> [ASSIGNMENT] With nothing added or dropped, output every record below exactly.

> [DATA FOR ANALYSIS]
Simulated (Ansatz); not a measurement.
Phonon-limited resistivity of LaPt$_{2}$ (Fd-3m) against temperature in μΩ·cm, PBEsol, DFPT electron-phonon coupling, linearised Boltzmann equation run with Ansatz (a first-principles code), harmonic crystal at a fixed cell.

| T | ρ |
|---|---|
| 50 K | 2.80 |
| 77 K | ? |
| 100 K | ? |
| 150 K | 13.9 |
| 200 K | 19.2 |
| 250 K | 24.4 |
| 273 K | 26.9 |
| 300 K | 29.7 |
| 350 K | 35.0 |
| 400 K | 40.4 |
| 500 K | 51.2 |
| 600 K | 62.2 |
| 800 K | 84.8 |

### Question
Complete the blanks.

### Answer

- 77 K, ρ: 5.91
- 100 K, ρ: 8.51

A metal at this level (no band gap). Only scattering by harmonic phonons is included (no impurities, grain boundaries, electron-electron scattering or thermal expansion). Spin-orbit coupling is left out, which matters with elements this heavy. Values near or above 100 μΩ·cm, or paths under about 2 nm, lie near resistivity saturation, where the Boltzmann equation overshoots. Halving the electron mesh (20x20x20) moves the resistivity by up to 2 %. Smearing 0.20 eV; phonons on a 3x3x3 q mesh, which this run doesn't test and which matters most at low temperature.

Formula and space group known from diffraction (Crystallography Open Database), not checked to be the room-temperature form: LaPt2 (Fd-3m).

> [WORKED SOLUTION]
Simulated (Ansatz); not a measurement.
Phonon-limited resistivity of LaPt$_{2}$ (Fd-3m) against temperature in μΩ·cm, PBEsol, DFPT electron-phonon coupling, linearised Boltzmann equation run with Ansatz (a first-principles code), harmonic crystal at a fixed cell.

| T | ρ |
|---|---|
| 50 K | 2.80 |
| 77 K | ? |
| 100 K | ? |
| 150 K | 13.9 |
| 200 K | 19.2 |
| 250 K | 24.4 |
| 273 K | 26.9 |
| 300 K | 29.7 |
| 350 K | 35.0 |
| 400 K | 40.4 |
| 500 K | 51.2 |
| 600 K | 62.2 |
| 800 K | 84.8 |

### Question
Complete the blanks.

### Answer

- 77 K, ρ: 5.91
- 100 K, ρ: 8.51

A metal at this level (no band gap). Only scattering by harmonic phonons is included (no impurities, grain boundaries, electron-electron scattering or thermal expansion). Spin-orbit coupling is left out, which matters with elements this heavy. Values near or above 100 μΩ·cm, or paths under about 2 nm, lie near resistivity saturation, where the Boltzmann equation overshoots. Halving the electron mesh (20x20x20) moves the resistivity by up to 2 %. Smearing 0.20 eV; phonons on a 3x3x3 q mesh, which this run doesn't test and which matters most at low temperature.

Formula and space group known from diffraction (Crystallography Open Database), not checked to be the room-temperature form: LaPt2 (Fd-3m).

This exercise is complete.